- Opening Delimiter -

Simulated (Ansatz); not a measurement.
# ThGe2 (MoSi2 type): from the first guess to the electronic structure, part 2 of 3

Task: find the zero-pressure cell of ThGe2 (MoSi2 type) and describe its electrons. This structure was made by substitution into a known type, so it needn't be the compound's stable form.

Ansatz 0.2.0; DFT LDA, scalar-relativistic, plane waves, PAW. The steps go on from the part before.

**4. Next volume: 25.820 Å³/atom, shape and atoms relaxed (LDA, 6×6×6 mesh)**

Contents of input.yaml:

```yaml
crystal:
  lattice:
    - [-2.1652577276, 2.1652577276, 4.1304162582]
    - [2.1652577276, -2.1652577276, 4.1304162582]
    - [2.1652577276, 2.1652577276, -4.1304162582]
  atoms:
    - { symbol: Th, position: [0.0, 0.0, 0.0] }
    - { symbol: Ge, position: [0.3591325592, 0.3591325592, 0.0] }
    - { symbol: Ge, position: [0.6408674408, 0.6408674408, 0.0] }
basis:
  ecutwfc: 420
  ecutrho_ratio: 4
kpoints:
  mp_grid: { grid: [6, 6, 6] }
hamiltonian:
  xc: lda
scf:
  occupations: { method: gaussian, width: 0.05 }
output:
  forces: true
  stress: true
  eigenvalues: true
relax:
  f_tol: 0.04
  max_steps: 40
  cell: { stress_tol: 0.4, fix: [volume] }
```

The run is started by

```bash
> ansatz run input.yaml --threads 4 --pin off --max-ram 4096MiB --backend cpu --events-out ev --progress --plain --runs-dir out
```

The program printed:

- Closing Delimiter -

## WORK ITEM
Return the records in full. Omit nothing.

## WRITTEN RESPONSE
Simulated (Ansatz); not a measurement.
# ThGe2 (MoSi2 type): from the first guess to the electronic structure, part 2 of 3

Task: find the zero-pressure cell of ThGe2 (MoSi2 type) and describe its electrons. This structure was made by substitution into a known type, so it needn't be the compound's stable form.

Ansatz 0.2.0; DFT LDA, scalar-relativistic, plane waves, PAW. The steps go on from the part before.

**4. Next volume: 25.820 Å³/atom, shape and atoms relaxed (LDA, 6×6×6 mesh)**

Contents of input.yaml:

```yaml
crystal:
  lattice:
    - [-2.1652577276, 2.1652577276, 4.1304162582]
    - [2.1652577276, -2.1652577276, 4.1304162582]
    - [2.1652577276, 2.1652577276, -4.1304162582]
  atoms:
    - { symbol: Th, position: [0.0, 0.0, 0.0] }
    - { symbol: Ge, position: [0.3591325592, 0.3591325592, 0.0] }
    - { symbol: Ge, position: [0.6408674408, 0.6408674408, 0.0] }
basis:
  ecutwfc: 420
  ecutrho_ratio: 4
kpoints:
  mp_grid: { grid: [6, 6, 6] }
hamiltonian:
  xc: lda
scf:
  occupations: { method: gaussian, width: 0.05 }
output:
  forces: true
  stress: true
  eigenvalues: true
relax:
  f_tol: 0.04
  max_steps: 40
  cell: { stress_tol: 0.4, fix: [volume] }
```

The run is started by

```bash
> ansatz run input.yaml --threads 4 --pin off --max-ram 4096MiB --backend cpu --events-out ev --progress --plain --runs-dir out
```

The program printed:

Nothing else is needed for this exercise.